EXCERPTED DATA:
--

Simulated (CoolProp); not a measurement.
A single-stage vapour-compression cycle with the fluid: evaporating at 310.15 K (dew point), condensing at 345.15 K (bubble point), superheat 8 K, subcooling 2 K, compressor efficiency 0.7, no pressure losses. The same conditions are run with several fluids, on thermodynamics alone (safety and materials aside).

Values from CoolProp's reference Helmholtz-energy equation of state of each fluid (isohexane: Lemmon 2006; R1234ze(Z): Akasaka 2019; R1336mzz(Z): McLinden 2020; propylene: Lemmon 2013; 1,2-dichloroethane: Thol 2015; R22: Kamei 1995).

--

Write the listing out again, exactly as it reads.

Simulated (CoolProp); not a measurement.
A single-stage vapour-compression cycle with the fluid: evaporating at 310.15 K (dew point), condensing at 345.15 K (bubble point), superheat 8 K, subcooling 2 K, compressor efficiency 0.7, no pressure losses. The same conditions are run with several fluids, on thermodynamics alone (safety and materials aside).

Values from CoolProp's reference Helmholtz-energy equation of state of each fluid (isohexane: Lemmon 2006; R1234ze(Z): Akasaka 2019; R1336mzz(Z): McLinden 2020; propylene: Lemmon 2013; 1,2-dichloroethane: Thol 2015; R22: Kamei 1995).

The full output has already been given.